## Entries provided
#####

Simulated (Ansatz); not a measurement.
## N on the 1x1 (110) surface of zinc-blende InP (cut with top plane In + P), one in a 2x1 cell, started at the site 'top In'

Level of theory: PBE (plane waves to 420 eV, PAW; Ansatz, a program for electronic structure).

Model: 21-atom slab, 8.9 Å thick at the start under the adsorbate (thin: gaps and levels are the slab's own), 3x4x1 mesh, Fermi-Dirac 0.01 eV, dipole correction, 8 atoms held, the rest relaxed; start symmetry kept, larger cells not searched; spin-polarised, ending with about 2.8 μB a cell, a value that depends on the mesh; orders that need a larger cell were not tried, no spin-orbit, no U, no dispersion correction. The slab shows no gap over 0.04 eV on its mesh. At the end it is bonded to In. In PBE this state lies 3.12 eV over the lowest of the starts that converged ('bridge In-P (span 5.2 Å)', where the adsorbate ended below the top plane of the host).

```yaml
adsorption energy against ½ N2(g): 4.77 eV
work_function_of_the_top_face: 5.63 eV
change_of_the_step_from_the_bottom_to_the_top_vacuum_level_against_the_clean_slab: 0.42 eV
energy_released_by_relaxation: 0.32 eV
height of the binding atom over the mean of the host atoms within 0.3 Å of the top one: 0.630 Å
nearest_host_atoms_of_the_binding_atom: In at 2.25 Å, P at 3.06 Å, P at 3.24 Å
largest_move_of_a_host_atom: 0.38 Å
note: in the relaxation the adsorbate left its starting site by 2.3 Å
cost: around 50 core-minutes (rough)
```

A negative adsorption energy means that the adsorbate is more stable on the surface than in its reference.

#####

## Work order
Nothing but the lines from the top of the records down to the line with "Level of theory: PBE" belongs in the answer; repeat them exactly.

## Exercise solution
Simulated (Ansatz); not a measurement.
## N on the 1x1 (110) surface of zinc-blende InP (cut with top plane In + P), one in a 2x1 cell, started at the site 'top In'

Level of theory: PBE (plane waves to 420 eV, PAW; Ansatz, a program for electronic structure).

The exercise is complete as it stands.